**LISTED RECORDS:**
- - - - - - -

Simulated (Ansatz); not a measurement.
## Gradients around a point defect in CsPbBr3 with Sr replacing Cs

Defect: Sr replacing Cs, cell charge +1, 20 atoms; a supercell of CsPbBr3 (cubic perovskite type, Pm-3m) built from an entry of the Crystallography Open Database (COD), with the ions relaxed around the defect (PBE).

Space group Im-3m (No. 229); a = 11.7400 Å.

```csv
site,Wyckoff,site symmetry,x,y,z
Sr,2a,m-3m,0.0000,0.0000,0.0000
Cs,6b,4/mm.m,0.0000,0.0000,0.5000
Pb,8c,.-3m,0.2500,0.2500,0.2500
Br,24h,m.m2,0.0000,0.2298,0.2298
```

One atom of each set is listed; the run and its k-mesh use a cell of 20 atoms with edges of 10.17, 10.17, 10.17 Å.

- - - - - - -

**ASSIGNED TASK:** Nothing may change. Retype all of the entries.

**WRITTEN ANSWER:**
Simulated (Ansatz); not a measurement.
## Gradients around a point defect in CsPbBr3 with Sr replacing Cs

Defect: Sr replacing Cs, cell charge +1, 20 atoms; a supercell of CsPbBr3 (cubic perovskite type, Pm-3m) built from an entry of the Crystallography Open Database (COD), with the ions relaxed around the defect (PBE).

Space group Im-3m (No. 229); a = 11.7400 Å.

```csv
site,Wyckoff,site symmetry,x,y,z
Sr,2a,m-3m,0.0000,0.0000,0.0000
Cs,6b,4/mm.m,0.0000,0.0000,0.5000
Pb,8c,.-3m,0.2500,0.2500,0.2500
Br,24h,m.m2,0.0000,0.2298,0.2298
```

One atom of each set is listed; the run and its k-mesh use a cell of 20 atoms with edges of 10.17, 10.17, 10.17 Å.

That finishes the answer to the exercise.